■ **ASSIGNED TASK**
The full listing, reproduced exactly, is what the response must contain.

■ **RAW DATA**
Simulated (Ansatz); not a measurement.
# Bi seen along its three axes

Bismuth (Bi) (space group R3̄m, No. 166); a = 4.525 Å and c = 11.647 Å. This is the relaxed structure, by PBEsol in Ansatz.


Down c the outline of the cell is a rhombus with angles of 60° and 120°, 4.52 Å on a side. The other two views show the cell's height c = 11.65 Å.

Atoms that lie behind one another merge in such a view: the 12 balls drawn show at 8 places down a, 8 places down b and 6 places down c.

■ **WORKED SOLUTION**
Simulated (Ansatz); not a measurement.
# Bi seen along its three axes

Bismuth (Bi) (space group R3̄m, No. 166); a = 4.525 Å and c = 11.647 Å. This is the relaxed structure, by PBEsol in Ansatz.


Down c the outline of the cell is a rhombus with angles of 60° and 120°, 4.52 Å on a side. The other two views show the cell's height c = 11.65 Å.

Atoms that lie behind one another merge in such a view: the 12 balls drawn show at 8 places down a, 8 places down b and 6 places down c.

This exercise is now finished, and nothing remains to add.